**Activity**. The expected answer holds every line from the first line of the data below through the line containing "### 3. Mott–Bethe", exactly as written, and no other line.

• • • • • • •

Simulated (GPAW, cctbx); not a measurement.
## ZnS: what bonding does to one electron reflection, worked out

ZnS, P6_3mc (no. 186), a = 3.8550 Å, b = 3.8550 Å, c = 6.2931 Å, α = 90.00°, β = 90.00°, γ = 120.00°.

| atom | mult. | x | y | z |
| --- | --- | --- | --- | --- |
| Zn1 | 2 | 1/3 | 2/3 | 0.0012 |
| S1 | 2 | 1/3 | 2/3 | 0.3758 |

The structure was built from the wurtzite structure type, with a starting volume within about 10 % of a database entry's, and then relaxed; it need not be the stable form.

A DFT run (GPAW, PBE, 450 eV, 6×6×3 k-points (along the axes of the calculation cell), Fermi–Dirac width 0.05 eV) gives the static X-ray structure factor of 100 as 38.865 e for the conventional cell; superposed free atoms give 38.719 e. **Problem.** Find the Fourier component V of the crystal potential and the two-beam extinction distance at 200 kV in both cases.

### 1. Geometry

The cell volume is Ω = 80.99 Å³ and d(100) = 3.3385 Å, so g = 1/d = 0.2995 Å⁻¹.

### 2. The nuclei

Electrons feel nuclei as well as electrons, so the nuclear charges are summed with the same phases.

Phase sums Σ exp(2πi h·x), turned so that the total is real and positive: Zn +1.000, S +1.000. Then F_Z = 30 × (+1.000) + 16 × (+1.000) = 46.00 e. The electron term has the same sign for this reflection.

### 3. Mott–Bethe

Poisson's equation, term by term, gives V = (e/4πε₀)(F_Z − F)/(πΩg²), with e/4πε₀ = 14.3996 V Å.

• • • • • • •

**Written solution**.
Simulated (GPAW, cctbx); not a measurement.
## ZnS: what bonding does to one electron reflection, worked out

ZnS, P6_3mc (no. 186), a = 3.8550 Å, b = 3.8550 Å, c = 6.2931 Å, α = 90.00°, β = 90.00°, γ = 120.00°.

| atom | mult. | x | y | z |
| --- | --- | --- | --- | --- |
| Zn1 | 2 | 1/3 | 2/3 | 0.0012 |
| S1 | 2 | 1/3 | 2/3 | 0.3758 |

The structure was built from the wurtzite structure type, with a starting volume within about 10 % of a database entry's, and then relaxed; it need not be the stable form.

A DFT run (GPAW, PBE, 450 eV, 6×6×3 k-points (along the axes of the calculation cell), Fermi–Dirac width 0.05 eV) gives the static X-ray structure factor of 100 as 38.865 e for the conventional cell; superposed free atoms give 38.719 e. **Problem.** Find the Fourier component V of the crystal potential and the two-beam extinction distance at 200 kV in both cases.

### 1. Geometry

The cell volume is Ω = 80.99 Å³ and d(100) = 3.3385 Å, so g = 1/d = 0.2995 Å⁻¹.

### 2. The nuclei

Electrons feel nuclei as well as electrons, so the nuclear charges are summed with the same phases.

Phase sums Σ exp(2πi h·x), turned so that the total is real and positive: Zn +1.000, S +1.000. Then F_Z = 30 × (+1.000) + 16 × (+1.000) = 46.00 e. The electron term has the same sign for this reflection.

### 3. Mott–Bethe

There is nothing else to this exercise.